Among the records below, find the line that has "ms | 0.00598 |"; from there, give the lines again exactly, and stop after the line that has "ms | 0.00168 |".

_EXTRACTED DATA_.
****

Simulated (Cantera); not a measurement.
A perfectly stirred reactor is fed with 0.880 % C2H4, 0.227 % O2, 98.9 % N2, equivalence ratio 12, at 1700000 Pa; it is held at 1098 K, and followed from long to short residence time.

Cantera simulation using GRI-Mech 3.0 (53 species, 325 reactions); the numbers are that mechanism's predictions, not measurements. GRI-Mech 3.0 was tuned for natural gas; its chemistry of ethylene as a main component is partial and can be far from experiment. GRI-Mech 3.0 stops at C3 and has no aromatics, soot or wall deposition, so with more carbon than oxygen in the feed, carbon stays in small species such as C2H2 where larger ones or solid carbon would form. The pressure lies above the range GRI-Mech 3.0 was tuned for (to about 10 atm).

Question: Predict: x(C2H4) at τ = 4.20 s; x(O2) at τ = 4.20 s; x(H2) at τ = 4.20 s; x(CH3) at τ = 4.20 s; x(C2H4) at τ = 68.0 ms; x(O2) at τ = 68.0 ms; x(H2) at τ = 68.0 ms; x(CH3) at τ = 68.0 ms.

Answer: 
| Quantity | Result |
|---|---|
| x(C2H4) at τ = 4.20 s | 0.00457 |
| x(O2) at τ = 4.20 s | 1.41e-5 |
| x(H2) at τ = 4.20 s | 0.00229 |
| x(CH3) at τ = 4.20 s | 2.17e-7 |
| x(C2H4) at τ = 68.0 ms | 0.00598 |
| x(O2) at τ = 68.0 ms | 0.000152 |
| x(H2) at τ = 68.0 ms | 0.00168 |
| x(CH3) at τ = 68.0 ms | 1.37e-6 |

****

_EXERCISE RESULT_.
| x(C2H4) at τ = 68.0 ms | 0.00598 |
| x(O2) at τ = 68.0 ms | 0.000152 |
| x(H2) at τ = 68.0 ms | 0.00168 |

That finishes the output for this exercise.